SUPPLIED ENTRIES:
[Start of Attachment]

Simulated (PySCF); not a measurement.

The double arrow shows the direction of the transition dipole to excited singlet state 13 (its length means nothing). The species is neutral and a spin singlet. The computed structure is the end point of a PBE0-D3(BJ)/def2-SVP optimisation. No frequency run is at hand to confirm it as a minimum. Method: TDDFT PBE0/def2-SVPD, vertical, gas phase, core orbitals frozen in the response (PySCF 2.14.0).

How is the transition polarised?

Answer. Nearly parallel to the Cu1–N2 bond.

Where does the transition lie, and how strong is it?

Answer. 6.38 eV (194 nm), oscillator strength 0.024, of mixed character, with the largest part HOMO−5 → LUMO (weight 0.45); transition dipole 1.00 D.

[End of Attachment]

WORK TASK:
Each line from the top of the entries above through the line containing "Where does the" must be transcribed exactly, and no other line may appear.

EXERCISE OUTPUT:
Simulated (PySCF); not a measurement.

The double arrow shows the direction of the transition dipole to excited singlet state 13 (its length means nothing). The species is neutral and a spin singlet. The computed structure is the end point of a PBE0-D3(BJ)/def2-SVP optimisation. No frequency run is at hand to confirm it as a minimum. Method: TDDFT PBE0/def2-SVPD, vertical, gas phase, core orbitals frozen in the response (PySCF 2.14.0).

How is the transition polarised?

Answer. Nearly parallel to the Cu1–N2 bond.

Where does the transition lie, and how strong is it?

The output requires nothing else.